Activity
Without skipping anything, transcribe the listing that follows.

Data listing below:

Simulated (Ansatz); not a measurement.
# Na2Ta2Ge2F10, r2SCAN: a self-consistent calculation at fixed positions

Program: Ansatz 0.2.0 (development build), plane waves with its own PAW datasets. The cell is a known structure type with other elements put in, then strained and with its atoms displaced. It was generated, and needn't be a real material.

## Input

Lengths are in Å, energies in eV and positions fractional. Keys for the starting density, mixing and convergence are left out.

End of Data listing.

Solution
Simulated (Ansatz); not a measurement.
# Na2Ta2Ge2F10, r2SCAN: a self-consistent calculation at fixed positions

Program: Ansatz 0.2.0 (development build), plane waves with its own PAW datasets. The cell is a known structure type with other elements put in, then strained and with its atoms displaced. It was generated, and needn't be a real material.

## Input

Lengths are in Å, energies in eV and positions fractional. Keys for the starting density, mixing and convergence are left out.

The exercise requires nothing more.